### WORK TASK:
Begin at the top of the records and copy each line exactly. The line containing "The functional is" is the last one to include.

START DATA PROVIDED

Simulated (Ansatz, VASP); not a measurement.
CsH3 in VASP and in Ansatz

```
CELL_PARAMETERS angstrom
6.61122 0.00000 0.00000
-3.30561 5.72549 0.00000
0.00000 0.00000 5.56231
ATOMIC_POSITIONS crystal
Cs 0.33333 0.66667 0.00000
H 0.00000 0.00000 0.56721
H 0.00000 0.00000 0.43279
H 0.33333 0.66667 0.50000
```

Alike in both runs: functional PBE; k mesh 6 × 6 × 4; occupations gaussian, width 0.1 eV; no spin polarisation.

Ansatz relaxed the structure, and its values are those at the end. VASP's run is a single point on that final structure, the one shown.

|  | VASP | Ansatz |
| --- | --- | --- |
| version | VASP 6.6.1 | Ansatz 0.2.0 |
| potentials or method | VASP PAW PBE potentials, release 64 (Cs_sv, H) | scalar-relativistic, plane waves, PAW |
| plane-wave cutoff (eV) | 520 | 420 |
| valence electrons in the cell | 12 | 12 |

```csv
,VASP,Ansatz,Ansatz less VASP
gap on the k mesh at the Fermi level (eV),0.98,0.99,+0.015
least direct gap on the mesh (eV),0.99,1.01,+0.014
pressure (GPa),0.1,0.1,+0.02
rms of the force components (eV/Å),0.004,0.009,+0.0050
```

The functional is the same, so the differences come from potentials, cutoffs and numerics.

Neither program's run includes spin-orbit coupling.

END DATA PROVIDED

### ANSWER AREA:
Simulated (Ansatz, VASP); not a measurement.
CsH3 in VASP and in Ansatz

```
CELL_PARAMETERS angstrom
6.61122 0.00000 0.00000
-3.30561 5.72549 0.00000
0.00000 0.00000 5.56231
ATOMIC_POSITIONS crystal
Cs 0.33333 0.66667 0.00000
H 0.00000 0.00000 0.56721
H 0.00000 0.00000 0.43279
H 0.33333 0.66667 0.50000
```

Alike in both runs: functional PBE; k mesh 6 × 6 × 4; occupations gaussian, width 0.1 eV; no spin polarisation.

Ansatz relaxed the structure, and its values are those at the end. VASP's run is a single point on that final structure, the one shown.

|  | VASP | Ansatz |
| --- | --- | --- |
| version | VASP 6.6.1 | Ansatz 0.2.0 |
| potentials or method | VASP PAW PBE potentials, release 64 (Cs_sv, H) | scalar-relativistic, plane waves, PAW |
| plane-wave cutoff (eV) | 520 | 420 |
| valence electrons in the cell | 12 | 12 |

```csv
,VASP,Ansatz,Ansatz less VASP
gap on the k mesh at the Fermi level (eV),0.98,0.99,+0.015
least direct gap on the mesh (eV),0.99,1.01,+0.014
pressure (GPa),0.1,0.1,+0.02
rms of the force components (eV/Å),0.004,0.009,+0.0050
```

The functional is the same, so the differences come from potentials, cutoffs and numerics.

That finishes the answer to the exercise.